◆ WORK TASK ◆
What is needed is an exact retyping of the records below, from the first line through the line that contains "# SrTe2, r2SCAN0: a".

━━━━━━━━━━

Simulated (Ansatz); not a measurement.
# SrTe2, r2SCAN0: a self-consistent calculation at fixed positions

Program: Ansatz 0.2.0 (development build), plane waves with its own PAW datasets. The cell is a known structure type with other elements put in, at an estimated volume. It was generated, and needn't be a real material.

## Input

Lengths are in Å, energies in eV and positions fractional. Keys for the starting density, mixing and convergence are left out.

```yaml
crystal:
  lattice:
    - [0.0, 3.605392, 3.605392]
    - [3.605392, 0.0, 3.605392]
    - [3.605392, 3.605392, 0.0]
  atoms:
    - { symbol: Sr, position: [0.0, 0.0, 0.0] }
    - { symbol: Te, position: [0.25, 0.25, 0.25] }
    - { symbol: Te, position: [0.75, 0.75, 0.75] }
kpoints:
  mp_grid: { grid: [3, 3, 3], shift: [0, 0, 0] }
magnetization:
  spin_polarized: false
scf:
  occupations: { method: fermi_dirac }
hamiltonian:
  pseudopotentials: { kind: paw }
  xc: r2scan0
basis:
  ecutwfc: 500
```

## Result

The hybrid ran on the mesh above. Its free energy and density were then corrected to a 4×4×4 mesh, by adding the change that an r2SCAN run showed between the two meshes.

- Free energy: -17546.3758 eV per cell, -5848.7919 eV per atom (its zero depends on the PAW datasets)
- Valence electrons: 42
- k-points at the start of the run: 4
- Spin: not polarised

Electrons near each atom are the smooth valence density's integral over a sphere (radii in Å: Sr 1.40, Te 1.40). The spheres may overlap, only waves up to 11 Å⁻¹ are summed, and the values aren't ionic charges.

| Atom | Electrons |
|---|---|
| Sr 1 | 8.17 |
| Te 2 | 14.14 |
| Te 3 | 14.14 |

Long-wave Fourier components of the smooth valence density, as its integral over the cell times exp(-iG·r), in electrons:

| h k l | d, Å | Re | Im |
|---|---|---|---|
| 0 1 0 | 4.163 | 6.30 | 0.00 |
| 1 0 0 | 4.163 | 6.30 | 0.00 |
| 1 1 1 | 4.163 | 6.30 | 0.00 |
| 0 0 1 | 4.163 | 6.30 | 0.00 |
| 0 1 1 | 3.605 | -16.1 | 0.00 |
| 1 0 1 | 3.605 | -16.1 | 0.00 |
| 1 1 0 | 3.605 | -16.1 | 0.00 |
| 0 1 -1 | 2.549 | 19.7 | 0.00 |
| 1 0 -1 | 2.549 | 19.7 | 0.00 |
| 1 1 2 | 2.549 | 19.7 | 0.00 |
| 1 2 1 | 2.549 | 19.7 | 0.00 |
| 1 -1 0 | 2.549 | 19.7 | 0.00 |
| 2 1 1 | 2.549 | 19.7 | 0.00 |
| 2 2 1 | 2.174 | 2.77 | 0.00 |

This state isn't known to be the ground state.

━━━━━━━━━━

◆ TASK ANSWER ◆
Simulated (Ansatz); not a measurement.
# SrTe2, r2SCAN0: a self-consistent calculation at fixed positions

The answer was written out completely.